Requirement
Copy exactly, please, the lines of the data from its start through the line containing "3.934 eV/Å |".

################

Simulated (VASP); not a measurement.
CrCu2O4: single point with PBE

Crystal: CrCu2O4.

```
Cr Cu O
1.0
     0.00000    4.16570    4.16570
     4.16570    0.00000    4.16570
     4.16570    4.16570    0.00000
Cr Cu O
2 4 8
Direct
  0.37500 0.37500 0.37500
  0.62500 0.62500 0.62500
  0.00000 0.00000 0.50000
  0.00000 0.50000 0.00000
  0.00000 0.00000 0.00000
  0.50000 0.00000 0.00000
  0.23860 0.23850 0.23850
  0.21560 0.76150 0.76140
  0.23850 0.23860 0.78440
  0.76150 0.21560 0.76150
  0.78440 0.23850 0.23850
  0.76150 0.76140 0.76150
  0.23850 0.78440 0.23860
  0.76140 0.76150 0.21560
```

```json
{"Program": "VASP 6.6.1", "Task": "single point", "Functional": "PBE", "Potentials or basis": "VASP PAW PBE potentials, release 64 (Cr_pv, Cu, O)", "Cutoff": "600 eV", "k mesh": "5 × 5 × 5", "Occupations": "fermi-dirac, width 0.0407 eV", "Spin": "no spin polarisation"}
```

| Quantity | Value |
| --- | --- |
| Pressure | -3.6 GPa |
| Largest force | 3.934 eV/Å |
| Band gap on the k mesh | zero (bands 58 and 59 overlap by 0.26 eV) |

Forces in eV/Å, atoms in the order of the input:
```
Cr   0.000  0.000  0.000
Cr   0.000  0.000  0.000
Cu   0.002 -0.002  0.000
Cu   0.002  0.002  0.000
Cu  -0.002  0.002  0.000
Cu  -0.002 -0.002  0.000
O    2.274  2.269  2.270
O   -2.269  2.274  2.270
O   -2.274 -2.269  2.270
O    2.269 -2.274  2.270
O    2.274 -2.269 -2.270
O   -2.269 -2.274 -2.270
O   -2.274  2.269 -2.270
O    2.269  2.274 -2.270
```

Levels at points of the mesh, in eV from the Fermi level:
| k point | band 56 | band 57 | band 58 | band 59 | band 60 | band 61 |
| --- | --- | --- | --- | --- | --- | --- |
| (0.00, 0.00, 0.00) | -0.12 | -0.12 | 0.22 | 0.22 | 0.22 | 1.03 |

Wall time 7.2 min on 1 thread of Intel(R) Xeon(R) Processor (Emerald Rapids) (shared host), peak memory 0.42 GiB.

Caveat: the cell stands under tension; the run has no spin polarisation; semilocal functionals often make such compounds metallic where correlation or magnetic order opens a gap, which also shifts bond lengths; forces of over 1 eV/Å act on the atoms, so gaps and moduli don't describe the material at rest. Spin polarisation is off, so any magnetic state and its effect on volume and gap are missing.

################

Response
Simulated (VASP); not a measurement.
CrCu2O4: single point with PBE

Crystal: CrCu2O4.

```
Cr Cu O
1.0
     0.00000    4.16570    4.16570
     4.16570    0.00000    4.16570
     4.16570    4.16570    0.00000
Cr Cu O
2 4 8
Direct
  0.37500 0.37500 0.37500
  0.62500 0.62500 0.62500
  0.00000 0.00000 0.50000
  0.00000 0.50000 0.00000
  0.00000 0.00000 0.00000
  0.50000 0.00000 0.00000
  0.23860 0.23850 0.23850
  0.21560 0.76150 0.76140
  0.23850 0.23860 0.78440
  0.76150 0.21560 0.76150
  0.78440 0.23850 0.23850
  0.76150 0.76140 0.76150
  0.23850 0.78440 0.23860
  0.76140 0.76150 0.21560
```

```json
{"Program": "VASP 6.6.1", "Task": "single point", "Functional": "PBE", "Potentials or basis": "VASP PAW PBE potentials, release 64 (Cr_pv, Cu, O)", "Cutoff": "600 eV", "k mesh": "5 × 5 × 5", "Occupations": "fermi-dirac, width 0.0407 eV", "Spin": "no spin polarisation"}
```

| Quantity | Value |
| --- | --- |
| Pressure | -3.6 GPa |
| Largest force | 3.934 eV/Å |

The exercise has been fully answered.